### Work request
Copy out the listing exactly.

### Dataset entries

_ _ _

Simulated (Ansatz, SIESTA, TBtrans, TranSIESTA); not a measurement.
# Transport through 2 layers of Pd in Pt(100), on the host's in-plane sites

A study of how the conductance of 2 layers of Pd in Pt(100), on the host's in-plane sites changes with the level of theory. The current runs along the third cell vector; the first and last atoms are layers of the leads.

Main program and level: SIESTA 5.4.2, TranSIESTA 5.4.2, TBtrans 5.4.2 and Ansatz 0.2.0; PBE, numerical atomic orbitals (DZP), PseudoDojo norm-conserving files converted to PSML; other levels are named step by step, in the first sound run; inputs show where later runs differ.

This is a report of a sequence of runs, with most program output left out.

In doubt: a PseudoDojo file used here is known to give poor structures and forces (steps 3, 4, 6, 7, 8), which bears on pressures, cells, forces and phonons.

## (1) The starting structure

_ _ _

### Exercise output
Simulated (Ansatz, SIESTA, TBtrans, TranSIESTA); not a measurement.
# Transport through 2 layers of Pd in Pt(100), on the host's in-plane sites

A study of how the conductance of 2 layers of Pd in Pt(100), on the host's in-plane sites changes with the level of theory. The current runs along the third cell vector; the first and last atoms are layers of the leads.

Main program and level: SIESTA 5.4.2, TranSIESTA 5.4.2, TBtrans 5.4.2 and Ansatz 0.2.0; PBE, numerical atomic orbitals (DZP), PseudoDojo norm-conserving files converted to PSML; other levels are named step by step, in the first sound run; inputs show where later runs differ.

This is a report of a sequence of runs, with most program output left out.

In doubt: a PseudoDojo file used here is known to give poor structures and forces (steps 3, 4, 6, 7, 8), which bears on pressures, cells, forces and phonons.

## (1) The starting structure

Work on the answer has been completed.